* Exercise *
Write out the following listing's lines from the one with "What is the" to the one with "The species is", exactly, with both included and no others.

+++ Recorded information

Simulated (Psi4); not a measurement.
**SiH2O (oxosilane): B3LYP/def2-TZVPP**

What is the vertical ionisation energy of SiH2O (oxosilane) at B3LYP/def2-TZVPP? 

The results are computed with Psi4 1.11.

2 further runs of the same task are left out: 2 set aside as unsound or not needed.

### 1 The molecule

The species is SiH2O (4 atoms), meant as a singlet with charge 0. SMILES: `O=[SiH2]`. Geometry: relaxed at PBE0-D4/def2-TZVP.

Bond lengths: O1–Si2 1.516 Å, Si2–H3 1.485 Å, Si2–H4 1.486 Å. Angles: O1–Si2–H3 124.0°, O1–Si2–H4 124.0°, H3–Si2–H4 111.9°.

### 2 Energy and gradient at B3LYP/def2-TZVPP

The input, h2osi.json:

++++++

* Response box *
What is the vertical ionisation energy of SiH2O (oxosilane) at B3LYP/def2-TZVPP? 

The results are computed with Psi4 1.11.

2 further runs of the same task are left out: 2 set aside as unsound or not needed.

### 1 The molecule

The species is SiH2O (4 atoms), meant as a singlet with charge 0. SMILES: `O=[SiH2]`. Geometry: relaxed at PBE0-D4/def2-TZVP.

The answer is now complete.